[WORK INSTRUCTION]
Reproduce each entry exactly.

*** INFORMATION ***

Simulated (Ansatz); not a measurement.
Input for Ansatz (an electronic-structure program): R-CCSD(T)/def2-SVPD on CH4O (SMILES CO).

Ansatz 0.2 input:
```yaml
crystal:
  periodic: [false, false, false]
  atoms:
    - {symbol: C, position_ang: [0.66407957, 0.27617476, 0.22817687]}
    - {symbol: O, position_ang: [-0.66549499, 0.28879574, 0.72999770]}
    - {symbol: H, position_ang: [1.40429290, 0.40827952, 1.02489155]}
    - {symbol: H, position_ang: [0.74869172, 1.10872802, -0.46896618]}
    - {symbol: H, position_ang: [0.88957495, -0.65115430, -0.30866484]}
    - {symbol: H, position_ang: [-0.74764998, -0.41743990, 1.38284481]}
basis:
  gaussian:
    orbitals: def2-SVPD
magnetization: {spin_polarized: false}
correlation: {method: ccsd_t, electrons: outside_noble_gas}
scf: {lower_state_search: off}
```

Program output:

*** End of INFORMATION ***

[WORKED SOLUTION]
Simulated (Ansatz); not a measurement.
Input for Ansatz (an electronic-structure program): R-CCSD(T)/def2-SVPD on CH4O (SMILES CO).

Ansatz 0.2 input:
```yaml
crystal:
  periodic: [false, false, false]
  atoms:
    - {symbol: C, position_ang: [0.66407957, 0.27617476, 0.22817687]}
    - {symbol: O, position_ang: [-0.66549499, 0.28879574, 0.72999770]}
    - {symbol: H, position_ang: [1.40429290, 0.40827952, 1.02489155]}
    - {symbol: H, position_ang: [0.74869172, 1.10872802, -0.46896618]}
    - {symbol: H, position_ang: [0.88957495, -0.65115430, -0.30866484]}
    - {symbol: H, position_ang: [-0.74764998, -0.41743990, 1.38284481]}
basis:
  gaussian:
    orbitals: def2-SVPD
magnetization: {spin_polarized: false}
correlation: {method: ccsd_t, electrons: outside_noble_gas}
scf: {lower_state_search: off}
```

Program output:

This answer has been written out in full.